----------------------------------------
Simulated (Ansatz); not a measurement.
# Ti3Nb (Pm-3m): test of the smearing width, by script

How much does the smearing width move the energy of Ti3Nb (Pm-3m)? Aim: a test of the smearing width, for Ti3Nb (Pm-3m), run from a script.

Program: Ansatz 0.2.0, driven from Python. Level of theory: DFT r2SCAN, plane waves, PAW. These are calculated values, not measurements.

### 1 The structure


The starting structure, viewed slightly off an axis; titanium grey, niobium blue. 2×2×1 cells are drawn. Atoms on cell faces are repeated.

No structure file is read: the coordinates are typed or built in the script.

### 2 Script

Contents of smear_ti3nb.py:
----------------------------------------

Required action:
Restate word for word the lines in the material above from the one with "How much does" to the one with "### 2 Script"; both of those lines count, and nothing else does.

Written solution:
How much does the smearing width move the energy of Ti3Nb (Pm-3m)? Aim: a test of the smearing width, for Ti3Nb (Pm-3m), run from a script.

Program: Ansatz 0.2.0, driven from Python. Level of theory: DFT r2SCAN, plane waves, PAW. These are calculated values, not measurements.

### 1 The structure


The starting structure, viewed slightly off an axis; titanium grey, niobium blue. 2×2×1 cells are drawn. Atoms on cell faces are repeated.

No structure file is read: the coordinates are typed or built in the script.

### 2 Script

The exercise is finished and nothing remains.